# Data section:
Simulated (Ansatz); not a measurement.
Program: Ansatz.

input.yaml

# Assignment:
Restate the data above in full, keeping every word as it is.

# Your solution:
Simulated (Ansatz); not a measurement.
Program: Ansatz.

input.yaml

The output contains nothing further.